Given entries:
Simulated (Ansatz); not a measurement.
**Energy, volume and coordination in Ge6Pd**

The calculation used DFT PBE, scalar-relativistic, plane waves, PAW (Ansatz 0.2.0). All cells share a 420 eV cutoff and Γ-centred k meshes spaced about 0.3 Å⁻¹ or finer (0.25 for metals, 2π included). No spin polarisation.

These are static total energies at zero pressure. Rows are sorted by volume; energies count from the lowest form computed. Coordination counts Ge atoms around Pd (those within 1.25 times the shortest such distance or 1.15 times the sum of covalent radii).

Activity:
Once you have read the records above, write them out again exactly.

Exercise response:
Simulated (Ansatz); not a measurement.
**Energy, volume and coordination in Ge6Pd**

The calculation used DFT PBE, scalar-relativistic, plane waves, PAW (Ansatz 0.2.0). All cells share a 420 eV cutoff and Γ-centred k meshes spaced about 0.3 Å⁻¹ or finer (0.25 for metals, 2π included). No spin polarisation.

These are static total energies at zero pressure. Rows are sorted by volume; energies count from the lowest form computed. Coordination counts Ge atoms around Pd (those within 1.25 times the shortest such distance or 1.15 times the sum of covalent radii).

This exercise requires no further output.